=== WORK ITEM ===
Only part of the listing is needed, namely the lines from its start through the line with "Space group C2/m;", and they should be retyped exactly.

PROVIDED MATERIAL section start
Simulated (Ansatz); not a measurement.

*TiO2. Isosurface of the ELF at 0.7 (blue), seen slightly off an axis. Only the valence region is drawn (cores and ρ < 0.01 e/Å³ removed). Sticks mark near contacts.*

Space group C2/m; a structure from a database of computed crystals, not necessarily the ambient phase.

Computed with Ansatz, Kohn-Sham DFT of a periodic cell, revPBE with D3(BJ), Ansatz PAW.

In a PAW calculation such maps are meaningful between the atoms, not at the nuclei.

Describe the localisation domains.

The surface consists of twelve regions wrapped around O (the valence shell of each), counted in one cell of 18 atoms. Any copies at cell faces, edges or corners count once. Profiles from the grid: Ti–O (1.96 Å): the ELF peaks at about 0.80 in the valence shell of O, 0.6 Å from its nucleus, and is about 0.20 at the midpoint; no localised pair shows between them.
PROVIDED MATERIAL section end

=== ANSWER SECTION ===
Simulated (Ansatz); not a measurement.

*TiO2. Isosurface of the ELF at 0.7 (blue), seen slightly off an axis. Only the valence region is drawn (cores and ρ < 0.01 e/Å³ removed). Sticks mark near contacts.*

Space group C2/m; a structure from a database of computed crystals, not necessarily the ambient phase.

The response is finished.